## REQUIREMENT
Beginning with the line that contains "Aim: find out" in the material below, print each line exactly until the line that contains "All moments start" has been printed, then stop.

[[ DATASET CONTENT, beginning ]]
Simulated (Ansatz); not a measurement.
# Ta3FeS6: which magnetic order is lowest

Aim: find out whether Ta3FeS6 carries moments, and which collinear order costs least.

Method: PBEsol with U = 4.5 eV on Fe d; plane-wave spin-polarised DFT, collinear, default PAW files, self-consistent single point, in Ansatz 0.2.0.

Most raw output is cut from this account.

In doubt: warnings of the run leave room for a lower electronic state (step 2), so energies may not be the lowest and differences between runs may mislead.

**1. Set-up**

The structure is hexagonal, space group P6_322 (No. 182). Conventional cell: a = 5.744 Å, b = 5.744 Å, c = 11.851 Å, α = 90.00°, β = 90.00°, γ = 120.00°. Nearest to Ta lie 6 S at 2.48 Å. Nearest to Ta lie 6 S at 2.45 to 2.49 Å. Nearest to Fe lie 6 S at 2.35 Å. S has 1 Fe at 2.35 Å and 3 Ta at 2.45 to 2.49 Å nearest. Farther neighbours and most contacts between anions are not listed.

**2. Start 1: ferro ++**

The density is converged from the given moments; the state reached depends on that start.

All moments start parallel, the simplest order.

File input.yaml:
[[ DATASET CONTENT, end ]]

## EXERCISE ANSWER
Aim: find out whether Ta3FeS6 carries moments, and which collinear order costs least.

Method: PBEsol with U = 4.5 eV on Fe d; plane-wave spin-polarised DFT, collinear, default PAW files, self-consistent single point, in Ansatz 0.2.0.

Most raw output is cut from this account.

In doubt: warnings of the run leave room for a lower electronic state (step 2), so energies may not be the lowest and differences between runs may mislead.

**1. Set-up**

The structure is hexagonal, space group P6_322 (No. 182). Conventional cell: a = 5.744 Å, b = 5.744 Å, c = 11.851 Å, α = 90.00°, β = 90.00°, γ = 120.00°. Nearest to Ta lie 6 S at 2.48 Å. Nearest to Ta lie 6 S at 2.45 to 2.49 Å. Nearest to Fe lie 6 S at 2.35 Å. S has 1 Fe at 2.35 Å and 3 Ta at 2.45 to 2.49 Å nearest. Farther neighbours and most contacts between anions are not listed.

**2. Start 1: ferro ++**

The density is converged from the given moments; the state reached depends on that start.

All moments start parallel, the simplest order.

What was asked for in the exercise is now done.